▶ _Requirement_
All of the data below is to be output exactly as written.

▶ _Supplied information_
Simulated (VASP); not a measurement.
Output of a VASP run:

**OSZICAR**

▶ _Exercise result_
Simulated (VASP); not a measurement.
Output of a VASP run:

**OSZICAR**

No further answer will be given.